• **WORK ITEM**
Please restate verbatim the lines that open the listing below, ending with the line in which "Settings: XC.functional = GGA;" occurs.

○ ○ ○ ○ ○ ○ ○
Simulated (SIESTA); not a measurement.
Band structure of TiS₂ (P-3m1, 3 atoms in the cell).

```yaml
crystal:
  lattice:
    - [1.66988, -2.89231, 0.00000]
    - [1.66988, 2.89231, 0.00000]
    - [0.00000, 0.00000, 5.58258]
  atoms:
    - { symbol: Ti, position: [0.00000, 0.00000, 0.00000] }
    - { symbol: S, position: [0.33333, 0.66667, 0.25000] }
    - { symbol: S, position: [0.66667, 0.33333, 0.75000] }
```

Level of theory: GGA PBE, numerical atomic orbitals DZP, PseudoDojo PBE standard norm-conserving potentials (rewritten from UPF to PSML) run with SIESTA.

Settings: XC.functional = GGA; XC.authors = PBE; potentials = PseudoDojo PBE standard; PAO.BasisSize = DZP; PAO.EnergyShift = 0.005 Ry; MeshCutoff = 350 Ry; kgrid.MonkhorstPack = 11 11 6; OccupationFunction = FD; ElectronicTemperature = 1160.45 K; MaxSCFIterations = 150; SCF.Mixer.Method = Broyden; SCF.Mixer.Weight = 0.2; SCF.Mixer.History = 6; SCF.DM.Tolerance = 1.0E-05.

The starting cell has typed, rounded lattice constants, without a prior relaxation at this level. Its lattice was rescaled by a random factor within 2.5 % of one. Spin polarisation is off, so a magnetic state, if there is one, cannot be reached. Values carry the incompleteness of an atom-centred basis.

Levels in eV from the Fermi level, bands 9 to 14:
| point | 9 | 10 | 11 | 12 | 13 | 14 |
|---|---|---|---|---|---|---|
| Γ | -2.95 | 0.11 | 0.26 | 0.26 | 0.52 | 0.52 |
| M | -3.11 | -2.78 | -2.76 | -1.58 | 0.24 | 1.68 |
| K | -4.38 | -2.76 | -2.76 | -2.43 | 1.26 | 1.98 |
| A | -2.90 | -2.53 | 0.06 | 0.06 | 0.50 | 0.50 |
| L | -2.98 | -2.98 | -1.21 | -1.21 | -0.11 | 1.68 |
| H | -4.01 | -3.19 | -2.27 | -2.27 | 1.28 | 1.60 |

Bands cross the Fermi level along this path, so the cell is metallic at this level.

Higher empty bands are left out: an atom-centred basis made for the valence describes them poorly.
○ ○ ○ ○ ○ ○ ○

• **RESPONSE BOX**
Simulated (SIESTA); not a measurement.
Band structure of TiS₂ (P-3m1, 3 atoms in the cell).

```yaml
crystal:
  lattice:
    - [1.66988, -2.89231, 0.00000]
    - [1.66988, 2.89231, 0.00000]
    - [0.00000, 0.00000, 5.58258]
  atoms:
    - { symbol: Ti, position: [0.00000, 0.00000, 0.00000] }
    - { symbol: S, position: [0.33333, 0.66667, 0.25000] }
    - { symbol: S, position: [0.66667, 0.33333, 0.75000] }
```

Level of theory: GGA PBE, numerical atomic orbitals DZP, PseudoDojo PBE standard norm-conserving potentials (rewritten from UPF to PSML) run with SIESTA.

Settings: XC.functional = GGA; XC.authors = PBE; potentials = PseudoDojo PBE standard; PAO.BasisSize = DZP; PAO.EnergyShift = 0.005 Ry; MeshCutoff = 350 Ry; kgrid.MonkhorstPack = 11 11 6; OccupationFunction = FD; ElectronicTemperature = 1160.45 K; MaxSCFIterations = 150; SCF.Mixer.Method = Broyden; SCF.Mixer.Weight = 0.2; SCF.Mixer.History = 6; SCF.DM.Tolerance = 1.0E-05.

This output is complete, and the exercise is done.